> **Requirement**
With no additions or omissions, print the listing that follows.

■ ■ ■ ■ ■

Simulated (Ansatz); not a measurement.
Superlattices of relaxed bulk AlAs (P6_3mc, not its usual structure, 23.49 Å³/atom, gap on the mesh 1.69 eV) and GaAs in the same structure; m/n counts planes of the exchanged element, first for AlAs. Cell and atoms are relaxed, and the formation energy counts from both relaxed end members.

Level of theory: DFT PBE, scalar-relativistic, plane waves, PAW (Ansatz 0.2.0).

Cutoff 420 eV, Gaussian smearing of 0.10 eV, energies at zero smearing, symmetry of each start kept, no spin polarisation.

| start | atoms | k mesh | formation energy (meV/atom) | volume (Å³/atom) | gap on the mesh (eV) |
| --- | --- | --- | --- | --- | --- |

■ ■ ■ ■ ■

> **Problem solution**
Simulated (Ansatz); not a measurement.
Superlattices of relaxed bulk AlAs (P6_3mc, not its usual structure, 23.49 Å³/atom, gap on the mesh 1.69 eV) and GaAs in the same structure; m/n counts planes of the exchanged element, first for AlAs. Cell and atoms are relaxed, and the formation energy counts from both relaxed end members.

Level of theory: DFT PBE, scalar-relativistic, plane waves, PAW (Ansatz 0.2.0).

Cutoff 420 eV, Gaussian smearing of 0.10 eV, energies at zero smearing, symmetry of each start kept, no spin polarisation.

| start | atoms | k mesh | formation energy (meV/atom) | volume (Å³/atom) | gap on the mesh (eV) |
| --- | --- | --- | --- | --- | --- |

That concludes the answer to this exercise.